_Data for analysis:_
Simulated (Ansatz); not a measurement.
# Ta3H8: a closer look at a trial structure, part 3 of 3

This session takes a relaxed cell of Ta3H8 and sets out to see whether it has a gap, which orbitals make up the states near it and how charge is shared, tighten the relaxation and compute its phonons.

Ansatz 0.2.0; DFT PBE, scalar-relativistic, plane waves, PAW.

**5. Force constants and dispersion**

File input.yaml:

_Work task:_ All of the material should be written out again exactly.

_Your response:_
Simulated (Ansatz); not a measurement.
# Ta3H8: a closer look at a trial structure, part 3 of 3

This session takes a relaxed cell of Ta3H8 and sets out to see whether it has a gap, which orbitals make up the states near it and how charge is shared, tighten the relaxation and compute its phonons.

Ansatz 0.2.0; DFT PBE, scalar-relativistic, plane waves, PAW.

**5. Force constants and dispersion**

File input.yaml:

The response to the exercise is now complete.